== Work instruction ==
Each line from the start of the listing below through the line containing "These are results" should be reproduced exactly, with no others.

== Dataset entries ==
--------
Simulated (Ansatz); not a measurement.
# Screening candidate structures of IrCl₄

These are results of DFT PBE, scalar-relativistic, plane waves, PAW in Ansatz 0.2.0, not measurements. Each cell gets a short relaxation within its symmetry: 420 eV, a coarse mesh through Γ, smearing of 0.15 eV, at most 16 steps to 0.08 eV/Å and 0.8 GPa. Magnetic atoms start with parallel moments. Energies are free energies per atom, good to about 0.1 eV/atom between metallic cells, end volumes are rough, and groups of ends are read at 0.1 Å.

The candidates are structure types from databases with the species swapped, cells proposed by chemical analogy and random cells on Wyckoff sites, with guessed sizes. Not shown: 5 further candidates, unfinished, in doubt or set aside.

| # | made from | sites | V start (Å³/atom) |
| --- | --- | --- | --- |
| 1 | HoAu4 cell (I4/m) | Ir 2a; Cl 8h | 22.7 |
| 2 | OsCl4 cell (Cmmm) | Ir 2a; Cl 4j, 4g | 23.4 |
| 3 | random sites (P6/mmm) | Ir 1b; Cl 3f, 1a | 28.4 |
--------

== Your solution ==
Simulated (Ansatz); not a measurement.
# Screening candidate structures of IrCl₄

These are results of DFT PBE, scalar-relativistic, plane waves, PAW in Ansatz 0.2.0, not measurements. Each cell gets a short relaxation within its symmetry: 420 eV, a coarse mesh through Γ, smearing of 0.15 eV, at most 16 steps to 0.08 eV/Å and 0.8 GPa. Magnetic atoms start with parallel moments. Energies are free energies per atom, good to about 0.1 eV/atom between metallic cells, end volumes are rough, and groups of ends are read at 0.1 Å.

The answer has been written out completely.